=== PROVIDED INFORMATION ===
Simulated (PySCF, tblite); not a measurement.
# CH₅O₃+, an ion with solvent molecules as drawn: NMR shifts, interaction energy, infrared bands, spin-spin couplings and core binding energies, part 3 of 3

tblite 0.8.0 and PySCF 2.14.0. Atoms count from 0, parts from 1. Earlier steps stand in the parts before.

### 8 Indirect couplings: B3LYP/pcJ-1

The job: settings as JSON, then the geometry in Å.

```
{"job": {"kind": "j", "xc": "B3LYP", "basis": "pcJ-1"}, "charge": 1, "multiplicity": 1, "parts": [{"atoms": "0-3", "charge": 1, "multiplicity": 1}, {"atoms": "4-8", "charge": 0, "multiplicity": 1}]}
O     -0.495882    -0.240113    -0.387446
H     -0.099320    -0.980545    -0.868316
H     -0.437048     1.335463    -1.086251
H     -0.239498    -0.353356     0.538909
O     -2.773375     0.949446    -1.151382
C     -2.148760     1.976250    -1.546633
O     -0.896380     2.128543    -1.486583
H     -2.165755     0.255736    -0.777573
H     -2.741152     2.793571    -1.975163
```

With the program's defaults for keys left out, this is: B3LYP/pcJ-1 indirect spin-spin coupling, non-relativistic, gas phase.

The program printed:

=== REQUIREMENT ===
Take the stretch of lines above from the one containing "tblite 0.8.0 and" through the one containing "With the program's" and repeat it exactly, adding no other line.

=== TASK SOLUTION ===
tblite 0.8.0 and PySCF 2.14.0. Atoms count from 0, parts from 1. Earlier steps stand in the parts before.

### 8 Indirect couplings: B3LYP/pcJ-1

The job: settings as JSON, then the geometry in Å.

```
{"job": {"kind": "j", "xc": "B3LYP", "basis": "pcJ-1"}, "charge": 1, "multiplicity": 1, "parts": [{"atoms": "0-3", "charge": 1, "multiplicity": 1}, {"atoms": "4-8", "charge": 0, "multiplicity": 1}]}
O     -0.495882    -0.240113    -0.387446
H     -0.099320    -0.980545    -0.868316
H     -0.437048     1.335463    -1.086251
H     -0.239498    -0.353356     0.538909
O     -2.773375     0.949446    -1.151382
C     -2.148760     1.976250    -1.546633
O     -0.896380     2.128543    -1.486583
H     -2.165755     0.255736    -0.777573
H     -2.741152     2.793571    -1.975163
```

With the program's defaults for keys left out, this is: B3LYP/pcJ-1 indirect spin-spin coupling, non-relativistic, gas phase.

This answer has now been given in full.